Repeat exactly the lines below that lie between the line with "- Energy extrapolated" and the line with "- k-points at the start of the run: 32", counting both of those lines as part of the answer.

****************************************

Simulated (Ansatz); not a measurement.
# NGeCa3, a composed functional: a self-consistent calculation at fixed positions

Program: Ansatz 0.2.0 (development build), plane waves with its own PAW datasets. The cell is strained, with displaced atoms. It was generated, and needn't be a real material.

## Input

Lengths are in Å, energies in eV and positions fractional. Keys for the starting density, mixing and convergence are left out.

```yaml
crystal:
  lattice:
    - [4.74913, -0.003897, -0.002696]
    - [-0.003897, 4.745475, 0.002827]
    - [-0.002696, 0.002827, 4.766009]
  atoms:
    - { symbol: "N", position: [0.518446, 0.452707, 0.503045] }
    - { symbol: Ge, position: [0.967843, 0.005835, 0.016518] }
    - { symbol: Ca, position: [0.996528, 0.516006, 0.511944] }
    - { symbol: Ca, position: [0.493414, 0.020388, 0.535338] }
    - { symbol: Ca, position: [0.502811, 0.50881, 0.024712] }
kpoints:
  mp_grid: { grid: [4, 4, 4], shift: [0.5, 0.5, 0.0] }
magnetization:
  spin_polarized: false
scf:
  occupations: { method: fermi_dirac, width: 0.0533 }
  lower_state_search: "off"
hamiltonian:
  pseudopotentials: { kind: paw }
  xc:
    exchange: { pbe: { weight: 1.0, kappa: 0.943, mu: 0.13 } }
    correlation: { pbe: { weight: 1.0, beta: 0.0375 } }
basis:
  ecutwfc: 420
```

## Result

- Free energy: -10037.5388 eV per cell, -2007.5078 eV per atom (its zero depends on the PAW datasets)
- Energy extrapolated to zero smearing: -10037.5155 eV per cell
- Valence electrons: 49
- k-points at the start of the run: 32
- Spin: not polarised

****************************************

- [Answer box]:
- Energy extrapolated to zero smearing: -10037.5155 eV per cell
- Valence electrons: 49
- k-points at the start of the run: 32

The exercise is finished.